Using the listing below, print exactly everything from the line with "Theory: isolated molecule" down to the line with "Figure 1. (a)", both included, and nothing more.

-- Material shown follows --

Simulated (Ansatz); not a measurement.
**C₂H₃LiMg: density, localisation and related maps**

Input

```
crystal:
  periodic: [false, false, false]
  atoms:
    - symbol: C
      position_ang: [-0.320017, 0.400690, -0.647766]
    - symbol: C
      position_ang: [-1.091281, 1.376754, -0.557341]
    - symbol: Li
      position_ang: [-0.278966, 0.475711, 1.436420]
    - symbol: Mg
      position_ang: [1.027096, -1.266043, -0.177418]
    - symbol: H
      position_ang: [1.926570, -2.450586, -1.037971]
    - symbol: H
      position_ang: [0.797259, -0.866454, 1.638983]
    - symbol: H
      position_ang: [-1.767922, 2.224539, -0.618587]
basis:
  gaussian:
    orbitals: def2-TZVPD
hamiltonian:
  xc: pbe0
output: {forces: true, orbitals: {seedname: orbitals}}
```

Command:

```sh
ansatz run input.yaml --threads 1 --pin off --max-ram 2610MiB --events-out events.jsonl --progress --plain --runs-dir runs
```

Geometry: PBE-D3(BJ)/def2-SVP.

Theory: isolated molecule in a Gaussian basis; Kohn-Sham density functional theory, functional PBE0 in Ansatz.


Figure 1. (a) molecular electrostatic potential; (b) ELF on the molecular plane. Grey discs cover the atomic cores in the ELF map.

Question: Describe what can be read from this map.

-- Material shown concluded --

### Task response
Theory: isolated molecule in a Gaussian basis; Kohn-Sham density functional theory, functional PBE0 in Ansatz.


Figure 1. (a) molecular electrostatic potential; (b) ELF on the molecular plane. Grey discs cover the atomic cores in the ELF map.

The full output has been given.